==================================================

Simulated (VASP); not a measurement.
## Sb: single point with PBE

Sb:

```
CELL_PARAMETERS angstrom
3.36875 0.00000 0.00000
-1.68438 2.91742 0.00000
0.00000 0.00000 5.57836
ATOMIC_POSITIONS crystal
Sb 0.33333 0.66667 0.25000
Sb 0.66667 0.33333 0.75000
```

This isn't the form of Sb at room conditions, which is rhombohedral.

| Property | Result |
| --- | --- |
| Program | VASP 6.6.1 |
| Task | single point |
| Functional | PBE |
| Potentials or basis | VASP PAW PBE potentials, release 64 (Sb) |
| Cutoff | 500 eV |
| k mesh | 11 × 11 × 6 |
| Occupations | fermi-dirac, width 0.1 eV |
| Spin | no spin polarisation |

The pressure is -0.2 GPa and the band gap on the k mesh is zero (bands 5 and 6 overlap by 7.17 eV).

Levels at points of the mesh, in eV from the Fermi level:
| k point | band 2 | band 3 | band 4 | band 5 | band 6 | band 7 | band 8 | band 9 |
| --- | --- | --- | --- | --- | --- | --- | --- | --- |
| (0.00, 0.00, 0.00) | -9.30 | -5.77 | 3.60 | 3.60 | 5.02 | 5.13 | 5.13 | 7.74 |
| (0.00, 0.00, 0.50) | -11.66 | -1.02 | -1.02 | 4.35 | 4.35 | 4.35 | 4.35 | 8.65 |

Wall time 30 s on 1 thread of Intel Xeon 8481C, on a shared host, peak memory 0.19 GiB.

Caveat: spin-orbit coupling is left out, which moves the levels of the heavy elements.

==================================================

▶ **Work task**: Could you copy exactly the lines from the first line of the records above through the line containing "Wall time 30", both included, and nothing else?

▶ **Worked solution**:
Simulated (VASP); not a measurement.
## Sb: single point with PBE

Sb:

```
CELL_PARAMETERS angstrom
3.36875 0.00000 0.00000
-1.68438 2.91742 0.00000
0.00000 0.00000 5.57836
ATOMIC_POSITIONS crystal
Sb 0.33333 0.66667 0.25000
Sb 0.66667 0.33333 0.75000
```

This isn't the form of Sb at room conditions, which is rhombohedral.

| Property | Result |
| --- | --- |
| Program | VASP 6.6.1 |
| Task | single point |
| Functional | PBE |
| Potentials or basis | VASP PAW PBE potentials, release 64 (Sb) |
| Cutoff | 500 eV |
| k mesh | 11 × 11 × 6 |
| Occupations | fermi-dirac, width 0.1 eV |
| Spin | no spin polarisation |

The pressure is -0.2 GPa and the band gap on the k mesh is zero (bands 5 and 6 overlap by 7.17 eV).

Levels at points of the mesh, in eV from the Fermi level:
| k point | band 2 | band 3 | band 4 | band 5 | band 6 | band 7 | band 8 | band 9 |
| --- | --- | --- | --- | --- | --- | --- | --- | --- |
| (0.00, 0.00, 0.00) | -9.30 | -5.77 | 3.60 | 3.60 | 5.02 | 5.13 | 5.13 | 7.74 |
| (0.00, 0.00, 0.50) | -11.66 | -1.02 | -1.02 | 4.35 | 4.35 | 4.35 | 4.35 | 8.65 |

Wall time 30 s on 1 thread of Intel Xeon 8481C, on a shared host, peak memory 0.19 GiB.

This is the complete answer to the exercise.